§ **PROVIDED DATA**
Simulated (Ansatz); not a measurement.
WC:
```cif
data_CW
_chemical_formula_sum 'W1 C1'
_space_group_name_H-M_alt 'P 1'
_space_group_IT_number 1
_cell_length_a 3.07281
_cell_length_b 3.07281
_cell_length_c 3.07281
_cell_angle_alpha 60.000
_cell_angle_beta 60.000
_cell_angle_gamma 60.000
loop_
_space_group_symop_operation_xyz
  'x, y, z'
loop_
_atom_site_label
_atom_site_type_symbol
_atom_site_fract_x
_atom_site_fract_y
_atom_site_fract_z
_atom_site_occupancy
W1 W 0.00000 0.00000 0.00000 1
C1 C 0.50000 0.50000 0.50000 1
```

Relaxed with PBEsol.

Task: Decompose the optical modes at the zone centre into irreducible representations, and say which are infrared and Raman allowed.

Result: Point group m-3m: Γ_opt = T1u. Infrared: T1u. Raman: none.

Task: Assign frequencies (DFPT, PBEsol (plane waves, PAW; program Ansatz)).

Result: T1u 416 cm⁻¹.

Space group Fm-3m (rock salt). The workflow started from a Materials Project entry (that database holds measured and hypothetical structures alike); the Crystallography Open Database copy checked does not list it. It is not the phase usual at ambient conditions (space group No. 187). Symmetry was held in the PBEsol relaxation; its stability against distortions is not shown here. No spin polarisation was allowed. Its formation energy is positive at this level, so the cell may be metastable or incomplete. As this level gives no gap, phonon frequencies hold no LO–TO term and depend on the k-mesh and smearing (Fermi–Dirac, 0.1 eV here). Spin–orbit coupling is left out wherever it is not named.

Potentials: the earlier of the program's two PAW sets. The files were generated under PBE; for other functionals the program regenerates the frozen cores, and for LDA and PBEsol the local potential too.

§ **WORK REQUEST**
In the listing above, locate the line containing "Task: Decompose the" and the line containing "Space group Fm-3m". Transcribe those two lines and everything between them, exactly as written.

§ **TASK OUTPUT**
Task: Decompose the optical modes at the zone centre into irreducible representations, and say which are infrared and Raman allowed.

Result: Point group m-3m: Γ_opt = T1u. Infrared: T1u. Raman: none.

Task: Assign frequencies (DFPT, PBEsol (plane waves, PAW; program Ansatz)).

Result: T1u 416 cm⁻¹.

Space group Fm-3m (rock salt). The workflow started from a Materials Project entry (that database holds measured and hypothetical structures alike); the Crystallography Open Database copy checked does not list it. It is not the phase usual at ambient conditions (space group No. 187). Symmetry was held in the PBEsol relaxation; its stability against distortions is not shown here. No spin polarisation was allowed. Its formation energy is positive at this level, so the cell may be metastable or incomplete. As this level gives no gap, phonon frequencies hold no LO–TO term and depend on the k-mesh and smearing (Fermi–Dirac, 0.1 eV here). Spin–orbit coupling is left out wherever it is not named.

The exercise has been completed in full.